# Record excerpts
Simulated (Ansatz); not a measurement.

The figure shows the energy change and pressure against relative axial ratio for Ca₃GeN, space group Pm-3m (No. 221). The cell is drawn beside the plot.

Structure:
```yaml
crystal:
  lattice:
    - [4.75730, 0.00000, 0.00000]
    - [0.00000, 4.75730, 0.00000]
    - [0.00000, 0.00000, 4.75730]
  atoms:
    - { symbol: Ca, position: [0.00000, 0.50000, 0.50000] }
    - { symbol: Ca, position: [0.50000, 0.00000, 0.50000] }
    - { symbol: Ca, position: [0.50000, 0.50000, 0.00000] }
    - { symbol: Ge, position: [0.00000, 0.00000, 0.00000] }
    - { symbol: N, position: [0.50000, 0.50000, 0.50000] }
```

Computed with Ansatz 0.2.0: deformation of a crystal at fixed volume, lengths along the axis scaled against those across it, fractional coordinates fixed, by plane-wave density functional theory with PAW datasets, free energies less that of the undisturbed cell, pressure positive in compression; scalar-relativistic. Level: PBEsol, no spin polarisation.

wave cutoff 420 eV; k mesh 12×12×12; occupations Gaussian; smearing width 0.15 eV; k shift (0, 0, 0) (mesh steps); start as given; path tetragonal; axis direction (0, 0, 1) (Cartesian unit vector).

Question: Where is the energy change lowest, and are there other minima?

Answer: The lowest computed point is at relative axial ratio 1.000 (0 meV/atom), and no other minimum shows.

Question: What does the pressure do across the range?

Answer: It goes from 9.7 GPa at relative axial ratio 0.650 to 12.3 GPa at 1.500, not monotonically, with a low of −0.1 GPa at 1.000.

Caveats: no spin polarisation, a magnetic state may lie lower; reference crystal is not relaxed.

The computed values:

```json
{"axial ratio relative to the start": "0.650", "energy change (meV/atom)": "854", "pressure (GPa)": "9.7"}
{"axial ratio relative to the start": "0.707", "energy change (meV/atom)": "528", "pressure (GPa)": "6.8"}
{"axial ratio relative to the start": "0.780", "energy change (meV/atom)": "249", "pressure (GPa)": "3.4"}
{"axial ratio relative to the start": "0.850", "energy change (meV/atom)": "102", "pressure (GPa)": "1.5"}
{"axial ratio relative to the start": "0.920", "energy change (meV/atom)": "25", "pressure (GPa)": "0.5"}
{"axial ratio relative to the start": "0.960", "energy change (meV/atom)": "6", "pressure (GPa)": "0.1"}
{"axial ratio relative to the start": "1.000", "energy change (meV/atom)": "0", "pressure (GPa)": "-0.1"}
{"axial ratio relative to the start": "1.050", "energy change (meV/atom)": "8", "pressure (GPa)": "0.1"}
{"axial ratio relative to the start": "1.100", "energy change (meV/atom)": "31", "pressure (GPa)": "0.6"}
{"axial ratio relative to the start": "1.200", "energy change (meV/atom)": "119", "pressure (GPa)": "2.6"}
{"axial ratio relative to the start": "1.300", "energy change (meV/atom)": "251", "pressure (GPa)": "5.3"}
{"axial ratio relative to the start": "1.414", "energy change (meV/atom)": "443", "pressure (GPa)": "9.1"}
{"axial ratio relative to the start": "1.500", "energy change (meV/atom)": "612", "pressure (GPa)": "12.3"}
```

# Requirement
Emit an exact copy of the lines spanning the start of the records to the line containing "Computed with Ansatz", inclusive, and no other output.

# Answer box
Simulated (Ansatz); not a measurement.

The figure shows the energy change and pressure against relative axial ratio for Ca₃GeN, space group Pm-3m (No. 221). The cell is drawn beside the plot.

Structure:
```yaml
crystal:
  lattice:
    - [4.75730, 0.00000, 0.00000]
    - [0.00000, 4.75730, 0.00000]
    - [0.00000, 0.00000, 4.75730]
  atoms:
    - { symbol: Ca, position: [0.00000, 0.50000, 0.50000] }
    - { symbol: Ca, position: [0.50000, 0.00000, 0.50000] }
    - { symbol: Ca, position: [0.50000, 0.50000, 0.00000] }
    - { symbol: Ge, position: [0.00000, 0.00000, 0.00000] }
    - { symbol: N, position: [0.50000, 0.50000, 0.50000] }
```

Computed with Ansatz 0.2.0: deformation of a crystal at fixed volume, lengths along the axis scaled against those across it, fractional coordinates fixed, by plane-wave density functional theory with PAW datasets, free energies less that of the undisturbed cell, pressure positive in compression; scalar-relativistic. Level: PBEsol, no spin polarisation.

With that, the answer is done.